(Information shown)

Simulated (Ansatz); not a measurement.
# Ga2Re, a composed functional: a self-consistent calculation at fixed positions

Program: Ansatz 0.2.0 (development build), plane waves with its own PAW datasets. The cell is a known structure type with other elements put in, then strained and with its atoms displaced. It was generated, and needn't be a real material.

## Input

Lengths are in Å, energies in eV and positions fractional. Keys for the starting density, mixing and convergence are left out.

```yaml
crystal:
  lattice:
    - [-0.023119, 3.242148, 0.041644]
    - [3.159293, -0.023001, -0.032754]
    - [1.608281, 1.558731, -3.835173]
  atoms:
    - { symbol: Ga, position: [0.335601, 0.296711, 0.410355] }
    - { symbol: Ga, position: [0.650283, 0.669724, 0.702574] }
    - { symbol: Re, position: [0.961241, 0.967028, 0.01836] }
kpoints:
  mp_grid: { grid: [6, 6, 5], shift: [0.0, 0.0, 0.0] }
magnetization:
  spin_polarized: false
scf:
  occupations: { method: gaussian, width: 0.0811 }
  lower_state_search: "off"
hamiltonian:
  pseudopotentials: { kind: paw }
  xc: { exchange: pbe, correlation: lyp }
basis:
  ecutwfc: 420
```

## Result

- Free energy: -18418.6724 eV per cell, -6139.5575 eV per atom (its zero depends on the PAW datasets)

(End Information shown)

- **Work instruction**: An exact repetition of the material above is required, from its first line through the line holding "# Ga2Re, a composed", with nothing added.

- **Exercise output**:
Simulated (Ansatz); not a measurement.
# Ga2Re, a composed functional: a self-consistent calculation at fixed positions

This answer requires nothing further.